SUPPLIED INFORMATION:
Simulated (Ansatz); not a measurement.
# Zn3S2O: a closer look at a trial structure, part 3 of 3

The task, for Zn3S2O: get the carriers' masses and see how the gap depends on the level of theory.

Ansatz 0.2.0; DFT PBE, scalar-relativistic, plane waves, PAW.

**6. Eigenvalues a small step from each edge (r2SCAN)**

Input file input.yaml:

REQUIREMENT: Transcribe only, please, the lines from the first line of the records through the line with "each edge (r2SCAN)**". Both of those lines are included.

TASK ANSWER:
Simulated (Ansatz); not a measurement.
# Zn3S2O: a closer look at a trial structure, part 3 of 3

The task, for Zn3S2O: get the carriers' masses and see how the gap depends on the level of theory.

Ansatz 0.2.0; DFT PBE, scalar-relativistic, plane waves, PAW.

**6. Eigenvalues a small step from each edge (r2SCAN)**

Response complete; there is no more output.